Start of Block

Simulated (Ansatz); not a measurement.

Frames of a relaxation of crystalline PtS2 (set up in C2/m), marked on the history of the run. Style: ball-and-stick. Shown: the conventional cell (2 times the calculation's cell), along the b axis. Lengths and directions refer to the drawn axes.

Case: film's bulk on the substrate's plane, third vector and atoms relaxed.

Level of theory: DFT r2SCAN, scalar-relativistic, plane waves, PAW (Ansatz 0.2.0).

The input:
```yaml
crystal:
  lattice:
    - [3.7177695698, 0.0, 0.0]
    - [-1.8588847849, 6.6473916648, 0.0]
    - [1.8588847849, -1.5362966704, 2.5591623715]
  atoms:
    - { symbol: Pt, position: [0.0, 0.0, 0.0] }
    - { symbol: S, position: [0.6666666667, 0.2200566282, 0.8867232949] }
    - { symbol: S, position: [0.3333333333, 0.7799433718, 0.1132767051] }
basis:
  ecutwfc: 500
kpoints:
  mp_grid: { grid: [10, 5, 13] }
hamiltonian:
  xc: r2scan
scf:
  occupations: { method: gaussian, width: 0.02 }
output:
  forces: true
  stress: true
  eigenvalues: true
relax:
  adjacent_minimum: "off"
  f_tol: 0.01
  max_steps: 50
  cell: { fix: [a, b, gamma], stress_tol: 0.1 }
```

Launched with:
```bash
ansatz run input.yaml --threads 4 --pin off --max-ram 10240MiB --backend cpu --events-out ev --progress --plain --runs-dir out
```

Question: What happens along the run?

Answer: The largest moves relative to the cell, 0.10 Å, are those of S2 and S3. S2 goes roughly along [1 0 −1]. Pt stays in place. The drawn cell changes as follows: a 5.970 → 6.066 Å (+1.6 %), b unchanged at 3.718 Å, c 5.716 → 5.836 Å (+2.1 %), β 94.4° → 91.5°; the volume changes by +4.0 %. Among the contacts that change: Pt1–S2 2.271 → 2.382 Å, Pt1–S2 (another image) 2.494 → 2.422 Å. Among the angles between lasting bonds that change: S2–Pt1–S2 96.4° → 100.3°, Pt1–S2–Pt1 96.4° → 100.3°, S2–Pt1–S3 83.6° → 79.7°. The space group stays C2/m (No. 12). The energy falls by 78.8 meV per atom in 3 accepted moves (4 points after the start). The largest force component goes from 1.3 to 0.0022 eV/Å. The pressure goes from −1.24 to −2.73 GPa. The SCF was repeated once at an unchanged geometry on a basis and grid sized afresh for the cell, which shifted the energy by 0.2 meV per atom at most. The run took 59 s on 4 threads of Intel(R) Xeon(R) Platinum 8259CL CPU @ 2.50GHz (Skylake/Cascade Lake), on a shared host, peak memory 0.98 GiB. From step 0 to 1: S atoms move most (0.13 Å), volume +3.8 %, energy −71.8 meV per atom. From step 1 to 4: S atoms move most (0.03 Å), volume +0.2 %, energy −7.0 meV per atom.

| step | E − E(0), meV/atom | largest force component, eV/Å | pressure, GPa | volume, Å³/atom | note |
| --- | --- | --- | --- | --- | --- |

End of Block

_ASSIGNMENT_:
Every line from the first through the one containing "Case: film's bulk" in the listing above must be given again exactly, with nothing else alongside.

_EXERCISE RESPONSE_:
Simulated (Ansatz); not a measurement.

Frames of a relaxation of crystalline PtS2 (set up in C2/m), marked on the history of the run. Style: ball-and-stick. Shown: the conventional cell (2 times the calculation's cell), along the b axis. Lengths and directions refer to the drawn axes.

Case: film's bulk on the substrate's plane, third vector and atoms relaxed.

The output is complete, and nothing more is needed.